• _Brief_
Transcribe the following entries word for word. End with the line where "All numbers below" appears.

Entries provided below:

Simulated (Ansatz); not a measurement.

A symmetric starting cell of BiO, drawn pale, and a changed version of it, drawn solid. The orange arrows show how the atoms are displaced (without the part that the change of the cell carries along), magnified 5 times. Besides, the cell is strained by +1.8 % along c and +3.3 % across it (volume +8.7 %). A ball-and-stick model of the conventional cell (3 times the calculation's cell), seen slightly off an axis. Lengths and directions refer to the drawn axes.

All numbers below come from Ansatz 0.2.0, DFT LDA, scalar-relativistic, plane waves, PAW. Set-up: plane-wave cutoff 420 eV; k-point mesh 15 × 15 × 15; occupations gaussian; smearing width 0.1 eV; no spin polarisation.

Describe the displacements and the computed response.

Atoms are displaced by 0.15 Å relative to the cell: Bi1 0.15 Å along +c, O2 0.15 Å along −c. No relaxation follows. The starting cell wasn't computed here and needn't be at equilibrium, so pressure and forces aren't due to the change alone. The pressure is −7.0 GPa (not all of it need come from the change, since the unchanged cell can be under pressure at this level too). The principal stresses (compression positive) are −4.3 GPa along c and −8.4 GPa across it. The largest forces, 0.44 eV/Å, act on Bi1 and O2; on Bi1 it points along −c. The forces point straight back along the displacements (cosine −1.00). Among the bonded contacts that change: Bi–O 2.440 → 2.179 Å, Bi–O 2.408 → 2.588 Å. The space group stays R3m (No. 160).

End of Entries provided.

• _Expected answer_
Simulated (Ansatz); not a measurement.

A symmetric starting cell of BiO, drawn pale, and a changed version of it, drawn solid. The orange arrows show how the atoms are displaced (without the part that the change of the cell carries along), magnified 5 times. Besides, the cell is strained by +1.8 % along c and +3.3 % across it (volume +8.7 %). A ball-and-stick model of the conventional cell (3 times the calculation's cell), seen slightly off an axis. Lengths and directions refer to the drawn axes.

All numbers below come from Ansatz 0.2.0, DFT LDA, scalar-relativistic, plane waves, PAW. Set-up: plane-wave cutoff 420 eV; k-point mesh 15 × 15 × 15; occupations gaussian; smearing width 0.1 eV; no spin polarisation.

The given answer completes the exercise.